The answer must consist of the entire listing, repeated exactly.

START PROVIDED DATA
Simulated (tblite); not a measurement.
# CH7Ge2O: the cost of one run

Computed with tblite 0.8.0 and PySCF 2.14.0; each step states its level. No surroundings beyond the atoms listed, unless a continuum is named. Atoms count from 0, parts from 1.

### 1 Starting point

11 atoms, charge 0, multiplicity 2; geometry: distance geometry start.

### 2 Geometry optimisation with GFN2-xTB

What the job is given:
END PROVIDED DATA

▸ TASK RESULT
Simulated (tblite); not a measurement.
# CH7Ge2O: the cost of one run

Computed with tblite 0.8.0 and PySCF 2.14.0; each step states its level. No surroundings beyond the atoms listed, unless a continuum is named. Atoms count from 0, parts from 1.

### 1 Starting point

11 atoms, charge 0, multiplicity 2; geometry: distance geometry start.

### 2 Geometry optimisation with GFN2-xTB

What the job is given:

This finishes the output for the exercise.